———

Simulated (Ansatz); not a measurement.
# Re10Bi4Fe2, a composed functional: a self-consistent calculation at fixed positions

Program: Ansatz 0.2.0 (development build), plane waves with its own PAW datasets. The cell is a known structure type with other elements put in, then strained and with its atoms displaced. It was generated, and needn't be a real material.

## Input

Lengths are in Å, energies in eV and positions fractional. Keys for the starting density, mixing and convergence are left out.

———

**Work item**.
An exact, complete copy of the data is the only acceptable answer.

**Exercise output**.
Simulated (Ansatz); not a measurement.
# Re10Bi4Fe2, a composed functional: a self-consistent calculation at fixed positions

Program: Ansatz 0.2.0 (development build), plane waves with its own PAW datasets. The cell is a known structure type with other elements put in, then strained and with its atoms displaced. It was generated, and needn't be a real material.

## Input

Lengths are in Å, energies in eV and positions fractional. Keys for the starting density, mixing and convergence are left out.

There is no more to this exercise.